■ Supplied information
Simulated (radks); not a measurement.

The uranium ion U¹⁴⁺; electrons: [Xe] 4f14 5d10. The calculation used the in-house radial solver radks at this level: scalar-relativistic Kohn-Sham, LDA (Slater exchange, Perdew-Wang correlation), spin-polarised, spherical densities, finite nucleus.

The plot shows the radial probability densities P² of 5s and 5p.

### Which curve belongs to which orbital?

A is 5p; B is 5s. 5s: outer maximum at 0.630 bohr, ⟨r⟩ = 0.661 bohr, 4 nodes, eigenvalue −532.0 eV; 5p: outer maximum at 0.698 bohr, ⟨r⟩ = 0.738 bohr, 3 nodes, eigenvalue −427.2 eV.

■ Exercise
Once you find the line with "The plot shows" in the entries above, output it and each line after it up to and including the line with "### Which curve belongs to which orbital?", and nothing else.

■ Answer area
The plot shows the radial probability densities P² of 5s and 5p.

### Which curve belongs to which orbital?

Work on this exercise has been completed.